Can you return the records below exactly as they stand, but only from the first line through the one with "### 1. Set-up"?

__Dataset extract__:
**********

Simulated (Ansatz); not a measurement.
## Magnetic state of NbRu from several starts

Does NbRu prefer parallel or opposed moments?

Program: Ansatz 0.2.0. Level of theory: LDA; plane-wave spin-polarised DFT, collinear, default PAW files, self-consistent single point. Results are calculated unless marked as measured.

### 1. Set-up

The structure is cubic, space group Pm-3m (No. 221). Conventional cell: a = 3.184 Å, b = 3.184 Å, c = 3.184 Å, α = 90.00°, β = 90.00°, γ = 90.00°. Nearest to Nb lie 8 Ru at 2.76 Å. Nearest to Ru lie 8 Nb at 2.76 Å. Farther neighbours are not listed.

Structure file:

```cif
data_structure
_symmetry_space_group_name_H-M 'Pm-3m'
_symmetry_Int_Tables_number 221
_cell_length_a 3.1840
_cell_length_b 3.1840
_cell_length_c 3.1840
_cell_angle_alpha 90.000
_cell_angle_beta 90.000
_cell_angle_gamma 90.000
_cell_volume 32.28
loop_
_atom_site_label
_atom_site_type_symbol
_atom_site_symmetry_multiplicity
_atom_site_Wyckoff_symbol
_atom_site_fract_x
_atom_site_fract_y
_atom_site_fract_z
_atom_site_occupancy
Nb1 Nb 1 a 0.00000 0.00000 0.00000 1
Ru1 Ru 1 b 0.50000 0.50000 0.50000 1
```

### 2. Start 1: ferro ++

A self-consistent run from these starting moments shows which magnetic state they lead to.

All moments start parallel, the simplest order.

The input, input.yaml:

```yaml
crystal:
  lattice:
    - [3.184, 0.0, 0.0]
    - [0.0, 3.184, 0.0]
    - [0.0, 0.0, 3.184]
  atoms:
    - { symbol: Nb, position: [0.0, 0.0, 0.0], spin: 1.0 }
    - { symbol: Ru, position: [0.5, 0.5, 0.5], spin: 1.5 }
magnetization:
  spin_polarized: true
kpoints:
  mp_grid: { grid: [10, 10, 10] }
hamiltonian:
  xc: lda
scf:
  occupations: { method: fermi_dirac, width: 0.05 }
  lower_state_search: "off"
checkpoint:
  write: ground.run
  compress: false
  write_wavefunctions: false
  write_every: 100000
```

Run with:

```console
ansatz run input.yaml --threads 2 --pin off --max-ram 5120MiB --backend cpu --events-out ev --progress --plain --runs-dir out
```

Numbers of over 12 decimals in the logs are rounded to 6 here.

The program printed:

**********

__Response area__:
Simulated (Ansatz); not a measurement.
## Magnetic state of NbRu from several starts

Does NbRu prefer parallel or opposed moments?

Program: Ansatz 0.2.0. Level of theory: LDA; plane-wave spin-polarised DFT, collinear, default PAW files, self-consistent single point. Results are calculated unless marked as measured.

### 1. Set-up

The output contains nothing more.